• [EXTRACTED MATERIAL]:
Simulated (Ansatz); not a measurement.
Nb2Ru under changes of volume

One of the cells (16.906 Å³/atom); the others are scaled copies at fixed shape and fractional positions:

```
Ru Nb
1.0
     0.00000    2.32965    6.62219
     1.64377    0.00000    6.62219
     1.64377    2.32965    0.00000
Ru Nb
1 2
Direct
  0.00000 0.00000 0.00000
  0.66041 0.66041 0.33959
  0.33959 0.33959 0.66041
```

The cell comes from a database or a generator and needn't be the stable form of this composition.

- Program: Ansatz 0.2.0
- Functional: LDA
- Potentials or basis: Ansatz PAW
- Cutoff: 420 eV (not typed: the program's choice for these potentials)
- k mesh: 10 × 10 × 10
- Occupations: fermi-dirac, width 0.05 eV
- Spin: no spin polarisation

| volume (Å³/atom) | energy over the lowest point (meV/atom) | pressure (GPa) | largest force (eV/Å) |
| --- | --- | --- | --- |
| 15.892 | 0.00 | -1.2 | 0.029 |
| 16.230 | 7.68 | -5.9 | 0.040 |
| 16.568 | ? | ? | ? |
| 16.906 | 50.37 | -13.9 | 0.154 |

• [ACTIVITY]: Output the full listing exactly, please.

• [EXPECTED ANSWER]:
Simulated (Ansatz); not a measurement.
Nb2Ru under changes of volume

One of the cells (16.906 Å³/atom); the others are scaled copies at fixed shape and fractional positions:

```
Ru Nb
1.0
     0.00000    2.32965    6.62219
     1.64377    0.00000    6.62219
     1.64377    2.32965    0.00000
Ru Nb
1 2
Direct
  0.00000 0.00000 0.00000
  0.66041 0.66041 0.33959
  0.33959 0.33959 0.66041
```

The cell comes from a database or a generator and needn't be the stable form of this composition.

- Program: Ansatz 0.2.0
- Functional: LDA
- Potentials or basis: Ansatz PAW
- Cutoff: 420 eV (not typed: the program's choice for these potentials)
- k mesh: 10 × 10 × 10
- Occupations: fermi-dirac, width 0.05 eV
- Spin: no spin polarisation

| volume (Å³/atom) | energy over the lowest point (meV/atom) | pressure (GPa) | largest force (eV/Å) |
| --- | --- | --- | --- |
| 15.892 | 0.00 | -1.2 | 0.029 |
| 16.230 | 7.68 | -5.9 | 0.040 |
| 16.568 | ? | ? | ? |
| 16.906 | 50.37 | -13.9 | 0.154 |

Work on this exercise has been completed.